**GIVEN INFORMATION**
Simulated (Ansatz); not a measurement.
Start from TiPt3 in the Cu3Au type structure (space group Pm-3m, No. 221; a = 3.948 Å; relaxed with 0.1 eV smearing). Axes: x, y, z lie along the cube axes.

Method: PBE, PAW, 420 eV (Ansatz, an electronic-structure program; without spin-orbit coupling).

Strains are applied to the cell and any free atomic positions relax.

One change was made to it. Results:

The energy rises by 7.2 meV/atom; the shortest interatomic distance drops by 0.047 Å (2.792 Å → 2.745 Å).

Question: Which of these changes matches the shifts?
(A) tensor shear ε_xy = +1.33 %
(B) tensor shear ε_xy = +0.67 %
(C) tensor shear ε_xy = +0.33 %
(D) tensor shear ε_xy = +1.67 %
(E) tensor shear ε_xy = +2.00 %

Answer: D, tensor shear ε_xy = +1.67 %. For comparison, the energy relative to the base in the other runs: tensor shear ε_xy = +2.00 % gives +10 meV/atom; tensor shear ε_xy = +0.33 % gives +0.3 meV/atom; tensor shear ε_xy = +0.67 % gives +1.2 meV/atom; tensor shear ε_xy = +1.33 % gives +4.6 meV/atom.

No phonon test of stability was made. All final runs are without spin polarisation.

**EXERCISE**
Would you please copy exactly the part of the entries above that begins at the line containing "(D) tensor shear ε_xy = +1.67 %" and ends at the line containing "(E) tensor shear ε_xy = +2.00 %", both lines included?

**WRITTEN SOLUTION**
(D) tensor shear ε_xy = +1.67 %
(E) tensor shear ε_xy = +2.00 %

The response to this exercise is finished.